Output a verbatim copy of the data, cut off after the line that contains "Method: Kohn-Sham DFT".

= Beginning of Section =

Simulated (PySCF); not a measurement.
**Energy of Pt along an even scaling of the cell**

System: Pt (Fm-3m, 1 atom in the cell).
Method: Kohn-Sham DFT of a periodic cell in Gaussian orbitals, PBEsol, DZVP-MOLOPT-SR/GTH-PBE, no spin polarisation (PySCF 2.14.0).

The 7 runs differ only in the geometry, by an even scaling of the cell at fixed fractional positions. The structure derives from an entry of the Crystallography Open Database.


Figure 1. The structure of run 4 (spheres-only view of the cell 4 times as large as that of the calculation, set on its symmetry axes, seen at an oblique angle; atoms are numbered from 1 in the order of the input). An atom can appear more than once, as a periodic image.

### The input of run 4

= End of Section =

→ **TASK ANSWER**
Simulated (PySCF); not a measurement.
**Energy of Pt along an even scaling of the cell**

System: Pt (Fm-3m, 1 atom in the cell).
Method: Kohn-Sham DFT of a periodic cell in Gaussian orbitals, PBEsol, DZVP-MOLOPT-SR/GTH-PBE, no spin polarisation (PySCF 2.14.0).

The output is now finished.